* [ACTIVITY]
Among the entries below, please repeat exactly and only the lines from the line containing "It converged in" to the line containing "the run end?", both lines included.

* [SOURCE DATA]
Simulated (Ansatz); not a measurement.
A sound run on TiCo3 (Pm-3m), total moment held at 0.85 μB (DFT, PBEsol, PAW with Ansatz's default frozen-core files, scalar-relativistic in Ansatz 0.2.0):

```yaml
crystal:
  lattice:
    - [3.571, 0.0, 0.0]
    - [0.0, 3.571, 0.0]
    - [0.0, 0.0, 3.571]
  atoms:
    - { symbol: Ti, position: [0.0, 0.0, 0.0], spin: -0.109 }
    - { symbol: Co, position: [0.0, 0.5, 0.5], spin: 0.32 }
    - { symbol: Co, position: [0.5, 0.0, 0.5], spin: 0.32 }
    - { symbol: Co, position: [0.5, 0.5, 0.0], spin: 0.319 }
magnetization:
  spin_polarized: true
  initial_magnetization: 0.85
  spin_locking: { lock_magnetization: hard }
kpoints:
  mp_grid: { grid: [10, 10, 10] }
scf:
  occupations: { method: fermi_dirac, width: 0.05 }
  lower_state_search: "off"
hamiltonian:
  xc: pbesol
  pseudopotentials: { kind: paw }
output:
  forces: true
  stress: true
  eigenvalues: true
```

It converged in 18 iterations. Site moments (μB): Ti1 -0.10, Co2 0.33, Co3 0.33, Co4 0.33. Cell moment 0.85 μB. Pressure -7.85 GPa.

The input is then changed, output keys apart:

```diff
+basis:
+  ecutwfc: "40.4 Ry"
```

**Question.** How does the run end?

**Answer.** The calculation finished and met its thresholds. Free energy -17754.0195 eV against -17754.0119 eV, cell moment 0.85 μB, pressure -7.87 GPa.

* [ANSWER SPACE]
It converged in 18 iterations. Site moments (μB): Ti1 -0.10, Co2 0.33, Co3 0.33, Co4 0.33. Cell moment 0.85 μB. Pressure -7.85 GPa.

The input is then changed, output keys apart:

```diff
+basis:
+  ecutwfc: "40.4 Ry"
```

**Question.** How does the run end?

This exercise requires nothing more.